# [WORK ITEM]
After locating the line that contains "Distant atoms are" in the records below, write out exactly that line and each line after it through the one that contains "C1 in front?**", and nothing else.

########

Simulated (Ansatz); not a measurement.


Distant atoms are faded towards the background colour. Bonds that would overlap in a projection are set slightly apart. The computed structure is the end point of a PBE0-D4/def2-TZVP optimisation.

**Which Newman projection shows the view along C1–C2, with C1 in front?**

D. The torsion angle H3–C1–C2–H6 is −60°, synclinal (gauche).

########

# [ANSWER SPACE]
Distant atoms are faded towards the background colour. Bonds that would overlap in a projection are set slightly apart. The computed structure is the end point of a PBE0-D4/def2-TZVP optimisation.

**Which Newman projection shows the view along C1–C2, with C1 in front?**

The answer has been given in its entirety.